- **TASK ITEM**: Each line of the listing below must be returned exactly.

- **EXERCISE DATA**:
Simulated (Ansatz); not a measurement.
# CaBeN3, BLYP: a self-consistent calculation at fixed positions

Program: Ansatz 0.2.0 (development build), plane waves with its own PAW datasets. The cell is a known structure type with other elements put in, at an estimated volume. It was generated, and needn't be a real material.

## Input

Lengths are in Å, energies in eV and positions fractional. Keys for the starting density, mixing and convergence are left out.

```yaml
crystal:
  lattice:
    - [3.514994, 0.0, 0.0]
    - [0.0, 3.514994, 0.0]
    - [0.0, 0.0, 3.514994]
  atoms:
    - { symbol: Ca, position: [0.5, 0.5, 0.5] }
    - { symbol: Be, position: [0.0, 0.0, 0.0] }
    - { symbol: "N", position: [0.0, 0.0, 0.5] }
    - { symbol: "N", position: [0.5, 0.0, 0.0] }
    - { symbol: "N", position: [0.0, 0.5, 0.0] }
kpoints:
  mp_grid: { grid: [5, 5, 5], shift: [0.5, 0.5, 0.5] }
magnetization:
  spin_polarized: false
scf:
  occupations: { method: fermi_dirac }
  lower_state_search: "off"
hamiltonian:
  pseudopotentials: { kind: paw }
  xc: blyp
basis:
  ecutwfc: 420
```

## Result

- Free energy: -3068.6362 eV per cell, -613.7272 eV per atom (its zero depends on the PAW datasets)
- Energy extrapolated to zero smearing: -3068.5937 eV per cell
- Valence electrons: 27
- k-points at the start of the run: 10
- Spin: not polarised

- **TASK RESULT**:
Simulated (Ansatz); not a measurement.
# CaBeN3, BLYP: a self-consistent calculation at fixed positions

Program: Ansatz 0.2.0 (development build), plane waves with its own PAW datasets. The cell is a known structure type with other elements put in, at an estimated volume. It was generated, and needn't be a real material.

## Input

Lengths are in Å, energies in eV and positions fractional. Keys for the starting density, mixing and convergence are left out.

```yaml
crystal:
  lattice:
    - [3.514994, 0.0, 0.0]
    - [0.0, 3.514994, 0.0]
    - [0.0, 0.0, 3.514994]
  atoms:
    - { symbol: Ca, position: [0.5, 0.5, 0.5] }
    - { symbol: Be, position: [0.0, 0.0, 0.0] }
    - { symbol: "N", position: [0.0, 0.0, 0.5] }
    - { symbol: "N", position: [0.5, 0.0, 0.0] }
    - { symbol: "N", position: [0.0, 0.5, 0.0] }
kpoints:
  mp_grid: { grid: [5, 5, 5], shift: [0.5, 0.5, 0.5] }
magnetization:
  spin_polarized: false
scf:
  occupations: { method: fermi_dirac }
  lower_state_search: "off"
hamiltonian:
  pseudopotentials: { kind: paw }
  xc: blyp
basis:
  ecutwfc: 420
```

## Result

- Free energy: -3068.6362 eV per cell, -613.7272 eV per atom (its zero depends on the PAW datasets)
- Energy extrapolated to zero smearing: -3068.5937 eV per cell
- Valence electrons: 27
- k-points at the start of the run: 10
- Spin: not polarised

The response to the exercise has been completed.